■ **Information**:
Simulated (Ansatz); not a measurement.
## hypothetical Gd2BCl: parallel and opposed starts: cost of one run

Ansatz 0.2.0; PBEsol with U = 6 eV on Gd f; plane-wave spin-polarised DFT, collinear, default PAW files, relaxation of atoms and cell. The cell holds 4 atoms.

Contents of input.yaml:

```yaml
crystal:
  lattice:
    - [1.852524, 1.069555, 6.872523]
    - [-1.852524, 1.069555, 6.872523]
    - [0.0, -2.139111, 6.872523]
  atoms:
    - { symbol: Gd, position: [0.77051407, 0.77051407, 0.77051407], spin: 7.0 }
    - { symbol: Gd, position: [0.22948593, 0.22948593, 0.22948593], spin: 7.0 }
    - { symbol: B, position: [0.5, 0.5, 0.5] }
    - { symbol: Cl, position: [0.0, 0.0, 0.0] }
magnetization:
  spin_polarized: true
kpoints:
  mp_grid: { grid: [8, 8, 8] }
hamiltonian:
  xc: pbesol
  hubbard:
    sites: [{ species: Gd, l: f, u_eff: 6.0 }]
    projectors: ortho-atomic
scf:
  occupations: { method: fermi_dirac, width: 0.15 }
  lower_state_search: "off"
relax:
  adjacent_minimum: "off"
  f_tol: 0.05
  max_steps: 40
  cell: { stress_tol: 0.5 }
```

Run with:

■ **Work task**: Nothing should be omitted or altered. Retype the records exactly.

■ **Written reply**:
Simulated (Ansatz); not a measurement.
## hypothetical Gd2BCl: parallel and opposed starts: cost of one run

Ansatz 0.2.0; PBEsol with U = 6 eV on Gd f; plane-wave spin-polarised DFT, collinear, default PAW files, relaxation of atoms and cell. The cell holds 4 atoms.

Contents of input.yaml:

```yaml
crystal:
  lattice:
    - [1.852524, 1.069555, 6.872523]
    - [-1.852524, 1.069555, 6.872523]
    - [0.0, -2.139111, 6.872523]
  atoms:
    - { symbol: Gd, position: [0.77051407, 0.77051407, 0.77051407], spin: 7.0 }
    - { symbol: Gd, position: [0.22948593, 0.22948593, 0.22948593], spin: 7.0 }
    - { symbol: B, position: [0.5, 0.5, 0.5] }
    - { symbol: Cl, position: [0.0, 0.0, 0.0] }
magnetization:
  spin_polarized: true
kpoints:
  mp_grid: { grid: [8, 8, 8] }
hamiltonian:
  xc: pbesol
  hubbard:
    sites: [{ species: Gd, l: f, u_eff: 6.0 }]
    projectors: ortho-atomic
scf:
  occupations: { method: fermi_dirac, width: 0.15 }
  lower_state_search: "off"
relax:
  adjacent_minimum: "off"
  f_tol: 0.05
  max_steps: 40
  cell: { stress_tol: 0.5 }
```

Run with:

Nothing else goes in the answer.